**TASK ITEM**:
The answer must be every record below, reproduced exactly.

**DATASET EXCERPTS**:
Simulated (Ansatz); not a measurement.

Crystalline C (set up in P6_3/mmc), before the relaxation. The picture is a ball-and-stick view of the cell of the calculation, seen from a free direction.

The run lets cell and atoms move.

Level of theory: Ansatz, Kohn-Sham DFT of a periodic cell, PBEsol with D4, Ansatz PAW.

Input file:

**RESPONSE BOX**:
Simulated (Ansatz); not a measurement.

Crystalline C (set up in P6_3/mmc), before the relaxation. The picture is a ball-and-stick view of the cell of the calculation, seen from a free direction.

The run lets cell and atoms move.

Level of theory: Ansatz, Kohn-Sham DFT of a periodic cell, PBEsol with D4, Ansatz PAW.

Input file:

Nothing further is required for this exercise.